[Start of Attachment]
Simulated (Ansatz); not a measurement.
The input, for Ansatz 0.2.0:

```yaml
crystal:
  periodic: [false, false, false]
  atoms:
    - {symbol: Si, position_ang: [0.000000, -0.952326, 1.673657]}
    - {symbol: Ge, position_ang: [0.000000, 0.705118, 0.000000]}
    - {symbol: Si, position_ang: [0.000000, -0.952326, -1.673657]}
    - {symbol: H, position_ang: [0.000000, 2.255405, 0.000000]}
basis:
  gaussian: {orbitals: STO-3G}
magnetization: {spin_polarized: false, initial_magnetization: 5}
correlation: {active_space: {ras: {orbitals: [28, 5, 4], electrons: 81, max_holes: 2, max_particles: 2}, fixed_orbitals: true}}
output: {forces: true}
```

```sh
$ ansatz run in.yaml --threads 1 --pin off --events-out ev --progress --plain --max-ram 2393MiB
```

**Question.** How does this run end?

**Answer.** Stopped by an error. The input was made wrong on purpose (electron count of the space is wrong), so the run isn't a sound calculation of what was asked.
[End of Attachment]

Every record above is to be transcribed exactly as written.

Simulated (Ansatz); not a measurement.
The input, for Ansatz 0.2.0:

```yaml
crystal:
  periodic: [false, false, false]
  atoms:
    - {symbol: Si, position_ang: [0.000000, -0.952326, 1.673657]}
    - {symbol: Ge, position_ang: [0.000000, 0.705118, 0.000000]}
    - {symbol: Si, position_ang: [0.000000, -0.952326, -1.673657]}
    - {symbol: H, position_ang: [0.000000, 2.255405, 0.000000]}
basis:
  gaussian: {orbitals: STO-3G}
magnetization: {spin_polarized: false, initial_magnetization: 5}
correlation: {active_space: {ras: {orbitals: [28, 5, 4], electrons: 81, max_holes: 2, max_particles: 2}, fixed_orbitals: true}}
output: {forces: true}
```

```sh
$ ansatz run in.yaml --threads 1 --pin off --events-out ev --progress --plain --max-ram 2393MiB
```

**Question.** How does this run end?

**Answer.** Stopped by an error. The input was made wrong on purpose (electron count of the space is wrong), so the run isn't a sound calculation of what was asked.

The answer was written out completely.